= WORK REQUEST =
Retype all of the entries word for word.

= MATERIAL SHOWN =
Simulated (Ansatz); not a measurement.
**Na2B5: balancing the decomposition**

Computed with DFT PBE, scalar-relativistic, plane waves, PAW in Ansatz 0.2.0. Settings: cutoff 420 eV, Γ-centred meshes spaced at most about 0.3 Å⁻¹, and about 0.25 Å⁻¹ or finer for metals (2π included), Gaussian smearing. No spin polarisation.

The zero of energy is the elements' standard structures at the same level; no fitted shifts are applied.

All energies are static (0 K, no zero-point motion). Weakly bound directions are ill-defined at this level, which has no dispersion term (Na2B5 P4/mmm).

= RESPONSE BOX =
Simulated (Ansatz); not a measurement.
**Na2B5: balancing the decomposition**

Computed with DFT PBE, scalar-relativistic, plane waves, PAW in Ansatz 0.2.0. Settings: cutoff 420 eV, Γ-centred meshes spaced at most about 0.3 Å⁻¹, and about 0.25 Å⁻¹ or finer for metals (2π included), Gaussian smearing. No spin polarisation.

The zero of energy is the elements' standard structures at the same level; no fitted shifts are applied.

All energies are static (0 K, no zero-point motion). Weakly bound directions are ill-defined at this level, which has no dispersion term (Na2B5 P4/mmm).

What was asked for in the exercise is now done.